# Work request
Your job is to set down the listing again exactly as it stands.

# Input data
>>>
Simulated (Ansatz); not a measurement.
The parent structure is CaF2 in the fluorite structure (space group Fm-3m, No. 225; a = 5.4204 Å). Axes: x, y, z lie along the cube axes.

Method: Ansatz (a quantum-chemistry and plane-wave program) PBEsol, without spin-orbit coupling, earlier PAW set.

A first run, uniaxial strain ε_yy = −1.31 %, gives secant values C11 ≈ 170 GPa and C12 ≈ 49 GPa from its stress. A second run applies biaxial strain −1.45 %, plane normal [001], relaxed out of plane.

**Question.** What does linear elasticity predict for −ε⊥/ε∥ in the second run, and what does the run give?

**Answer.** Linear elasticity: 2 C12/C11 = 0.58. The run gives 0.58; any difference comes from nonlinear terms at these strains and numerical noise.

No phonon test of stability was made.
<<<

# Problem solution
Simulated (Ansatz); not a measurement.
The parent structure is CaF2 in the fluorite structure (space group Fm-3m, No. 225; a = 5.4204 Å). Axes: x, y, z lie along the cube axes.

Method: Ansatz (a quantum-chemistry and plane-wave program) PBEsol, without spin-orbit coupling, earlier PAW set.

A first run, uniaxial strain ε_yy = −1.31 %, gives secant values C11 ≈ 170 GPa and C12 ≈ 49 GPa from its stress. A second run applies biaxial strain −1.45 %, plane normal [001], relaxed out of plane.

**Question.** What does linear elasticity predict for −ε⊥/ε∥ in the second run, and what does the run give?

**Answer.** Linear elasticity: 2 C12/C11 = 0.58. The run gives 0.58; any difference comes from nonlinear terms at these strains and numerical noise.

No phonon test of stability was made.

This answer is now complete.